__Data under study__.
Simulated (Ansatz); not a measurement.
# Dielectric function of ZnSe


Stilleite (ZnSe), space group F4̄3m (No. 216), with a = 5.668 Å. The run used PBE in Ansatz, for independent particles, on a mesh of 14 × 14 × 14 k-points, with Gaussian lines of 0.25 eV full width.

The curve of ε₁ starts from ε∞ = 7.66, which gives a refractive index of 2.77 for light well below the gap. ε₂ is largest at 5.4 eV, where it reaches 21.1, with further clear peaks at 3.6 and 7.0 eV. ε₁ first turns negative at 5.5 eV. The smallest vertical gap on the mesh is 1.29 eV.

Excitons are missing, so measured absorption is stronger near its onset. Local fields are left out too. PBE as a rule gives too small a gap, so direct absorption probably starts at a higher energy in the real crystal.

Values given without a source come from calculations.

__Work order__. Repeat the lines from the first one in the records through the line containing "Excitons are missing, so", exactly as written, and nothing else.

__Your solution__.
Simulated (Ansatz); not a measurement.
# Dielectric function of ZnSe


Stilleite (ZnSe), space group F4̄3m (No. 216), with a = 5.668 Å. The run used PBE in Ansatz, for independent particles, on a mesh of 14 × 14 × 14 k-points, with Gaussian lines of 0.25 eV full width.

The curve of ε₁ starts from ε∞ = 7.66, which gives a refractive index of 2.77 for light well below the gap. ε₂ is largest at 5.4 eV, where it reaches 21.1, with further clear peaks at 3.6 and 7.0 eV. ε₁ first turns negative at 5.5 eV. The smallest vertical gap on the mesh is 1.29 eV.

Excitons are missing, so measured absorption is stronger near its onset. Local fields are left out too. PBE as a rule gives too small a gap, so direct absorption probably starts at a higher energy in the real crystal.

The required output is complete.